Information supplied ▸
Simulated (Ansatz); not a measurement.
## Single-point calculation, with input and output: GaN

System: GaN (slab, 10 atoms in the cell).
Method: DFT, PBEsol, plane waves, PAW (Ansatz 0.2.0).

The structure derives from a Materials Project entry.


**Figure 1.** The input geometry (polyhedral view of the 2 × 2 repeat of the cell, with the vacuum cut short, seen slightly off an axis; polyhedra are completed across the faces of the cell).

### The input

Assignment ▸ Above are the records; restate each one exactly.

Solution ▸
Simulated (Ansatz); not a measurement.
## Single-point calculation, with input and output: GaN

System: GaN (slab, 10 atoms in the cell).
Method: DFT, PBEsol, plane waves, PAW (Ansatz 0.2.0).

The structure derives from a Materials Project entry.


**Figure 1.** The input geometry (polyhedral view of the 2 × 2 repeat of the cell, with the vacuum cut short, seen slightly off an axis; polyhedra are completed across the faces of the cell).

### The input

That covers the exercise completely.